• ASSIGNMENT: From the first entry to the last, repeat them all exactly.

• AVAILABLE DATA:
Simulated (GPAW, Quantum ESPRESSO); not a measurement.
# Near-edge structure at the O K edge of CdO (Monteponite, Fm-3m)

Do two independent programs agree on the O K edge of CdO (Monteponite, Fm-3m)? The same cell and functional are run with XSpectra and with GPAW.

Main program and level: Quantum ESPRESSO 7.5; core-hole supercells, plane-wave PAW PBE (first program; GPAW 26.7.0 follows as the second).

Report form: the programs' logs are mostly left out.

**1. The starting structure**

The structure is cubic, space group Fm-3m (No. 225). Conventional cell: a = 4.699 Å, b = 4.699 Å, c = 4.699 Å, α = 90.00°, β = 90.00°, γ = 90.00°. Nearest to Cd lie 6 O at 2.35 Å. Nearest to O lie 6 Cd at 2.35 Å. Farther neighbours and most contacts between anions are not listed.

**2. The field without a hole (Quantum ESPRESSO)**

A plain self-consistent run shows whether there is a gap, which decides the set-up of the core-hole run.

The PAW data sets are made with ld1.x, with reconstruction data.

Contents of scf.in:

• SOLUTION:
Simulated (GPAW, Quantum ESPRESSO); not a measurement.
# Near-edge structure at the O K edge of CdO (Monteponite, Fm-3m)

Do two independent programs agree on the O K edge of CdO (Monteponite, Fm-3m)? The same cell and functional are run with XSpectra and with GPAW.

Main program and level: Quantum ESPRESSO 7.5; core-hole supercells, plane-wave PAW PBE (first program; GPAW 26.7.0 follows as the second).

Report form: the programs' logs are mostly left out.

**1. The starting structure**

The structure is cubic, space group Fm-3m (No. 225). Conventional cell: a = 4.699 Å, b = 4.699 Å, c = 4.699 Å, α = 90.00°, β = 90.00°, γ = 90.00°. Nearest to Cd lie 6 O at 2.35 Å. Nearest to O lie 6 Cd at 2.35 Å. Farther neighbours and most contacts between anions are not listed.

**2. The field without a hole (Quantum ESPRESSO)**

A plain self-consistent run shows whether there is a gap, which decides the set-up of the core-hole run.

The PAW data sets are made with ld1.x, with reconstruction data.

Contents of scf.in:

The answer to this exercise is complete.